● **Action item**: Give the listing again in full, matching it character for character.

● **Dataset records**:
┄┄┄┄┄┄

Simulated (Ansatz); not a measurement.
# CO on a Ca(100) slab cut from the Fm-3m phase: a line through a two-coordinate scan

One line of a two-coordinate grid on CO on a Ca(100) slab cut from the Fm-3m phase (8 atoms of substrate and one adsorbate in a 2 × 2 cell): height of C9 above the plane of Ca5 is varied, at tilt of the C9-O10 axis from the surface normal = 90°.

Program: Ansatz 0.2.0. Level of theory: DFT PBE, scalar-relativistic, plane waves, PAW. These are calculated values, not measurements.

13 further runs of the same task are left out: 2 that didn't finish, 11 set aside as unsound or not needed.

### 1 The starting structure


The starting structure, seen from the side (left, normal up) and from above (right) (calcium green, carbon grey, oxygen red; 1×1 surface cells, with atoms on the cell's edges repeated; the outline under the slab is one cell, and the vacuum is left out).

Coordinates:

┄┄┄┄┄┄

● **Problem solution**:
Simulated (Ansatz); not a measurement.
# CO on a Ca(100) slab cut from the Fm-3m phase: a line through a two-coordinate scan

One line of a two-coordinate grid on CO on a Ca(100) slab cut from the Fm-3m phase (8 atoms of substrate and one adsorbate in a 2 × 2 cell): height of C9 above the plane of Ca5 is varied, at tilt of the C9-O10 axis from the surface normal = 90°.

Program: Ansatz 0.2.0. Level of theory: DFT PBE, scalar-relativistic, plane waves, PAW. These are calculated values, not measurements.

13 further runs of the same task are left out: 2 that didn't finish, 11 set aside as unsound or not needed.

### 1 The starting structure


The starting structure, seen from the side (left, normal up) and from above (right) (calcium green, carbon grey, oxygen red; 1×1 surface cells, with atoms on the cell's edges repeated; the outline under the slab is one cell, and the vacuum is left out).

Coordinates:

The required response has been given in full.